== Segment start ==
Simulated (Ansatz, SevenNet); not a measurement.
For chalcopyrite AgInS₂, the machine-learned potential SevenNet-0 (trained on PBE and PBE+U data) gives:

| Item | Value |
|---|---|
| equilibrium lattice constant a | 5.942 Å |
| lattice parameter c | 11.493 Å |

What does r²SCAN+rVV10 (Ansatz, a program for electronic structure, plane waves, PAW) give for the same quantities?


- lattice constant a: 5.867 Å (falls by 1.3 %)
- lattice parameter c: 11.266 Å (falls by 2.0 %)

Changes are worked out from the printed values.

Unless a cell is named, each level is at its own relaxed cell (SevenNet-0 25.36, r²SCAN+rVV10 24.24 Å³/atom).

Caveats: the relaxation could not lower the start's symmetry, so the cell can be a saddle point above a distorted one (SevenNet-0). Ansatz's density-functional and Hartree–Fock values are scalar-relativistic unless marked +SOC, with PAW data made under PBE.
== Segment end ==

Above are some lines. Repeat exactly, and only, those from the line that has "Changes are worked" through the line that has "Unless a cell".

### ANSWER SECTION
Changes are worked out from the printed values.

Unless a cell is named, each level is at its own relaxed cell (SevenNet-0 25.36, r²SCAN+rVV10 24.24 Å³/atom).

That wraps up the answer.